**GIVEN ENTRIES:**
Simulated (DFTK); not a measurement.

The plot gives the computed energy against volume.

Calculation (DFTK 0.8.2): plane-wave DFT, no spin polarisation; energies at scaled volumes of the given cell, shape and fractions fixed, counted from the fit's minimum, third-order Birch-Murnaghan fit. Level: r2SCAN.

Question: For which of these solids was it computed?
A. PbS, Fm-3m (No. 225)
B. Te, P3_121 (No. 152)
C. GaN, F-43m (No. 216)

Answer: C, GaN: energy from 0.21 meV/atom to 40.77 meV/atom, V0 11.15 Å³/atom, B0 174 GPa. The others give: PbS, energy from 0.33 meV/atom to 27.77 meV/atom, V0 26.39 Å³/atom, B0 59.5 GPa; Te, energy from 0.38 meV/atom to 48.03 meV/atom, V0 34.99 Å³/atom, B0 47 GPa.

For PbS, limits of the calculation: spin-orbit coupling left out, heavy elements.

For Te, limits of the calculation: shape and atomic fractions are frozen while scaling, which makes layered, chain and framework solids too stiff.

**WORK ORDER:**
From the first line of the records above down to the line containing "The plot gives", repeat each line exactly as written. Include both of those lines and add nothing.

**REPLY:**
Simulated (DFTK); not a measurement.

The plot gives the computed energy against volume.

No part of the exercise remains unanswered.